[MATERIAL PROVIDED Boundary: Start]
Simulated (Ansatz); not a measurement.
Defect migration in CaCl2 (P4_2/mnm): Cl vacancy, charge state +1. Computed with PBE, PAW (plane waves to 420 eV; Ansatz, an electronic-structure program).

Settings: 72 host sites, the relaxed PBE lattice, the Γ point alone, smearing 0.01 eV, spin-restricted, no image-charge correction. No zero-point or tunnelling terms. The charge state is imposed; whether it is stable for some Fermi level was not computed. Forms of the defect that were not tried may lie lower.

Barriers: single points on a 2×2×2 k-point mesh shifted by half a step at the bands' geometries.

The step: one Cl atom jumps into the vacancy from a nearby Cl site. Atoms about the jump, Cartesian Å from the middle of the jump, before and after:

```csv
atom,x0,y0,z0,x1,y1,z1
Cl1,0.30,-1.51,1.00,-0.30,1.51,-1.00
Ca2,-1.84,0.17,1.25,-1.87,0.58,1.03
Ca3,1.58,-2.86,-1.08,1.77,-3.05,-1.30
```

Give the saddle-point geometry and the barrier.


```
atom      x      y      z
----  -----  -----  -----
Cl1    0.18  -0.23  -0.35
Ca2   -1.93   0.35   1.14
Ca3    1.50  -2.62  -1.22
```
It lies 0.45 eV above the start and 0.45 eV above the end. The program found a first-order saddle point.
[MATERIAL PROVIDED Boundary: End]

## ACTION ITEM:
Looking at the data above, return every line from the one with "Defect migration in" down to the one with "Barriers: single points", exactly and inclusively.

## PROBLEM SOLUTION:
Defect migration in CaCl2 (P4_2/mnm): Cl vacancy, charge state +1. Computed with PBE, PAW (plane waves to 420 eV; Ansatz, an electronic-structure program).

Settings: 72 host sites, the relaxed PBE lattice, the Γ point alone, smearing 0.01 eV, spin-restricted, no image-charge correction. No zero-point or tunnelling terms. The charge state is imposed; whether it is stable for some Fermi level was not computed. Forms of the defect that were not tried may lie lower.

Barriers: single points on a 2×2×2 k-point mesh shifted by half a step at the bands' geometries.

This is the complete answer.